——————

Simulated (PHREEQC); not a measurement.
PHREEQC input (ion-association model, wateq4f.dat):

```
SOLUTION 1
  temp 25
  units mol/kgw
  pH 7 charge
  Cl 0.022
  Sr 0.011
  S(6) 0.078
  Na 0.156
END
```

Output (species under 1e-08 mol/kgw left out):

——————

Write out every record shown above, word for word.

Simulated (PHREEQC); not a measurement.
PHREEQC input (ion-association model, wateq4f.dat):

```
SOLUTION 1
  temp 25
  units mol/kgw
  pH 7 charge
  Cl 0.022
  Sr 0.011
  S(6) 0.078
  Na 0.156
END
```

Output (species under 1e-08 mol/kgw left out):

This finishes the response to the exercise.